→ BRIEF
Return, unaltered, every line from the beginning of the material below up to and including the one with "GPAW 26.7.0; GPAW, PAW".

*** Opening INFORMATION SUPPLIED ***

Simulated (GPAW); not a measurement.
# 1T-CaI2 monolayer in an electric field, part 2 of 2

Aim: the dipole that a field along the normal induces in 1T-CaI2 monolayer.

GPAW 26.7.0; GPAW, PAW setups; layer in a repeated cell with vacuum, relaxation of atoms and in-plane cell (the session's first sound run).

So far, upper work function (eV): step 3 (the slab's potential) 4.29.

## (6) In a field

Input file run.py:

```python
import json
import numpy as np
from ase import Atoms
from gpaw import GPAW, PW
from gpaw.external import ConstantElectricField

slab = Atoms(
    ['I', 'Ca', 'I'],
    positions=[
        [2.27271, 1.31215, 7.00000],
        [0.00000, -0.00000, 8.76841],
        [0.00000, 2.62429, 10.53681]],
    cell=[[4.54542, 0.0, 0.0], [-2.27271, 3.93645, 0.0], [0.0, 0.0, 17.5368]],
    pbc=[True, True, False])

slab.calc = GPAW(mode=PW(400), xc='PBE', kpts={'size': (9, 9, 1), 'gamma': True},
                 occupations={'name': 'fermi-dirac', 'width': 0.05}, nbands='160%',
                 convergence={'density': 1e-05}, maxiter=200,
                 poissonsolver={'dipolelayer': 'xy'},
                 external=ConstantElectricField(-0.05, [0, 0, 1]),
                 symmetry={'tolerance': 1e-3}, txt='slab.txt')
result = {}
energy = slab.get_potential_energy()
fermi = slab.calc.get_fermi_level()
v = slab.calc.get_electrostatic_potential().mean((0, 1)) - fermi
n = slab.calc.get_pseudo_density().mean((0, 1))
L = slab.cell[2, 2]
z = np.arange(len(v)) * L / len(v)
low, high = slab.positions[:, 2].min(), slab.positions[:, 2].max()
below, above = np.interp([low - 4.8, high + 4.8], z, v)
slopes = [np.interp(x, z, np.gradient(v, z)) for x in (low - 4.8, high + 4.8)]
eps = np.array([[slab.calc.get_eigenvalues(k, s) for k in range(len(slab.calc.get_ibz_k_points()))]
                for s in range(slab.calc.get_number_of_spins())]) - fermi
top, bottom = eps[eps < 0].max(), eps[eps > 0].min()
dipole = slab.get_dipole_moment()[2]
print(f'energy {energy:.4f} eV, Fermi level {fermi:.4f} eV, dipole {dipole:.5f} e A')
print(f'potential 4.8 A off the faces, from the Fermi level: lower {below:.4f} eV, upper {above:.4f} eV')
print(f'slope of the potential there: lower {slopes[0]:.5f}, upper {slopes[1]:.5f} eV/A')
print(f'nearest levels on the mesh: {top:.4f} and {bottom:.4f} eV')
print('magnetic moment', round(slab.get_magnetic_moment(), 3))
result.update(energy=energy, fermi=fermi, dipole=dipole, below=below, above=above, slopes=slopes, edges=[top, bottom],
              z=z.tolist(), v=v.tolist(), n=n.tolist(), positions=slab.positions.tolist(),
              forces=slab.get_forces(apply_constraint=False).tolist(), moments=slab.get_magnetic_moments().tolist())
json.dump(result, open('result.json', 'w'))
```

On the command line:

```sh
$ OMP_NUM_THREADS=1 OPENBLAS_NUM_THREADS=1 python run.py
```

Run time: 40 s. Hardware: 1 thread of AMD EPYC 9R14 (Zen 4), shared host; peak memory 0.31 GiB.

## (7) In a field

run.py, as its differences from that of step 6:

*** Closing INFORMATION SUPPLIED ***

→ TASK SOLUTION
Simulated (GPAW); not a measurement.
# 1T-CaI2 monolayer in an electric field, part 2 of 2

Aim: the dipole that a field along the normal induces in 1T-CaI2 monolayer.

GPAW 26.7.0; GPAW, PAW setups; layer in a repeated cell with vacuum, relaxation of atoms and in-plane cell (the session's first sound run).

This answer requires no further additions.